START MATERIAL SUPPLIED
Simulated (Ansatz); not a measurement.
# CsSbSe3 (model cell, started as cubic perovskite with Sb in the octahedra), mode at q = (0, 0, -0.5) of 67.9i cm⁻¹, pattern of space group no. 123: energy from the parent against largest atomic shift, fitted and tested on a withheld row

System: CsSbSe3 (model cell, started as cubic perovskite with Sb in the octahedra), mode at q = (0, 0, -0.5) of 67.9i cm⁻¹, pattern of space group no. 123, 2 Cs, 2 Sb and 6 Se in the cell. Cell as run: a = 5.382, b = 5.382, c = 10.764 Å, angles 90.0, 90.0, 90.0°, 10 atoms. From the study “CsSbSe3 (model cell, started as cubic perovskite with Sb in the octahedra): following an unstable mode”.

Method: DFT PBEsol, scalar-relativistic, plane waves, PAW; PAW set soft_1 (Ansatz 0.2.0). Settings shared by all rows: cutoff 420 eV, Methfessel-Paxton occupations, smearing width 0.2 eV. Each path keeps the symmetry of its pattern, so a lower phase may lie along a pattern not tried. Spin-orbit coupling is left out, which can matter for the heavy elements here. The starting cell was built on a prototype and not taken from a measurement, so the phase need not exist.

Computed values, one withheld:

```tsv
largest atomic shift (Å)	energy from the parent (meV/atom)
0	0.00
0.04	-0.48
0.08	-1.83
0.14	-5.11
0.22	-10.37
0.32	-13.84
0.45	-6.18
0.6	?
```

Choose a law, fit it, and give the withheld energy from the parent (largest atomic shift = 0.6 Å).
END MATERIAL SUPPLIED

REQUIRED ACTION:
What do the lines of the material read, from the first through the line with "# CsSbSe3 (model"? Transcribe them exactly and stop there.

ANSWER BOX:
Simulated (Ansatz); not a measurement.
# CsSbSe3 (model cell, started as cubic perovskite with Sb in the octahedra), mode at q = (0, 0, -0.5) of 67.9i cm⁻¹, pattern of space group no. 123: energy from the parent against largest atomic shift, fitted and tested on a withheld row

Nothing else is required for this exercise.